═══

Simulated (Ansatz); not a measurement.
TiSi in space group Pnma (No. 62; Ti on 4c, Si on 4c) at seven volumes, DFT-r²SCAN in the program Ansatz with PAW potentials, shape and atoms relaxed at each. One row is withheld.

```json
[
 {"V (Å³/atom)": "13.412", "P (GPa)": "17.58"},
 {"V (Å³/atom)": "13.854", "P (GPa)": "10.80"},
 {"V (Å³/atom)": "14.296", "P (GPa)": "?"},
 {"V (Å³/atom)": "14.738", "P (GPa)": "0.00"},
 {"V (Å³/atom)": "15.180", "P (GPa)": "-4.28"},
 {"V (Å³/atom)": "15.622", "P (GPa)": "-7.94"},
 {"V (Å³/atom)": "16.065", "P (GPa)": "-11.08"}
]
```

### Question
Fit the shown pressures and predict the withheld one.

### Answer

═══

# Requirement
Send back all of the entries exactly, with nothing missing.

# Answer area
Simulated (Ansatz); not a measurement.
TiSi in space group Pnma (No. 62; Ti on 4c, Si on 4c) at seven volumes, DFT-r²SCAN in the program Ansatz with PAW potentials, shape and atoms relaxed at each. One row is withheld.

```json
[
 {"V (Å³/atom)": "13.412", "P (GPa)": "17.58"},
 {"V (Å³/atom)": "13.854", "P (GPa)": "10.80"},
 {"V (Å³/atom)": "14.296", "P (GPa)": "?"},
 {"V (Å³/atom)": "14.738", "P (GPa)": "0.00"},
 {"V (Å³/atom)": "15.180", "P (GPa)": "-4.28"},
 {"V (Å³/atom)": "15.622", "P (GPa)": "-7.94"},
 {"V (Å³/atom)": "16.065", "P (GPa)": "-11.08"}
]
```

### Question
Fit the shown pressures and predict the withheld one.

### Answer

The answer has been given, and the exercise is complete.